WORK TASK: What follows is a set of entries; retype all of them exactly.

DATASET RECORDS:
+++

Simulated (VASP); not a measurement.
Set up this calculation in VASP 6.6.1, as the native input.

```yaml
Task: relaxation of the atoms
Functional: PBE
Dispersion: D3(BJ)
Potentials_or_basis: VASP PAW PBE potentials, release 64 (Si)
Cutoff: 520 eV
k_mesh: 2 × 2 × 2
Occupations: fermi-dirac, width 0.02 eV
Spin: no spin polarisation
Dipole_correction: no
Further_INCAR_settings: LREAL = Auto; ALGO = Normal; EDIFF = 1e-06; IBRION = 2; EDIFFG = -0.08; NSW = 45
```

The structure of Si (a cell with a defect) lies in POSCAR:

+++

TASK RESULT:
Simulated (VASP); not a measurement.
Set up this calculation in VASP 6.6.1, as the native input.

```yaml
Task: relaxation of the atoms
Functional: PBE
Dispersion: D3(BJ)
Potentials_or_basis: VASP PAW PBE potentials, release 64 (Si)
Cutoff: 520 eV
k_mesh: 2 × 2 × 2
Occupations: fermi-dirac, width 0.02 eV
Spin: no spin polarisation
Dipole_correction: no
Further_INCAR_settings: LREAL = Auto; ALGO = Normal; EDIFF = 1e-06; IBRION = 2; EDIFFG = -0.08; NSW = 45
```

The structure of Si (a cell with a defect) lies in POSCAR:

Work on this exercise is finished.